• Task item: Nothing may be left out, so copy every entry exactly.

·····

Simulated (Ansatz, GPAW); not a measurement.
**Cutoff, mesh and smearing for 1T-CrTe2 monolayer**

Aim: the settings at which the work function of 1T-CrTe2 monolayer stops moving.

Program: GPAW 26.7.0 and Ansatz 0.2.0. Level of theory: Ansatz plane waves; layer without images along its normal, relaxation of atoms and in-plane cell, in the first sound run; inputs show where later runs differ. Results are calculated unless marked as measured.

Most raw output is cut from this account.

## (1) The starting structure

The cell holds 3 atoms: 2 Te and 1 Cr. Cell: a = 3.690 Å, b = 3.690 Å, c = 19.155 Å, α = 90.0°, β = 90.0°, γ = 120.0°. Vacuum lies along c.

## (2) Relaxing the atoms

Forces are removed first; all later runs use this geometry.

·····

• Task result:
Simulated (Ansatz, GPAW); not a measurement.
**Cutoff, mesh and smearing for 1T-CrTe2 monolayer**

Aim: the settings at which the work function of 1T-CrTe2 monolayer stops moving.

Program: GPAW 26.7.0 and Ansatz 0.2.0. Level of theory: Ansatz plane waves; layer without images along its normal, relaxation of atoms and in-plane cell, in the first sound run; inputs show where later runs differ. Results are calculated unless marked as measured.

Most raw output is cut from this account.

## (1) The starting structure

The cell holds 3 atoms: 2 Te and 1 Cr. Cell: a = 3.690 Å, b = 3.690 Å, c = 19.155 Å, α = 90.0°, β = 90.0°, γ = 120.0°. Vacuum lies along c.

## (2) Relaxing the atoms

Forces are removed first; all later runs use this geometry.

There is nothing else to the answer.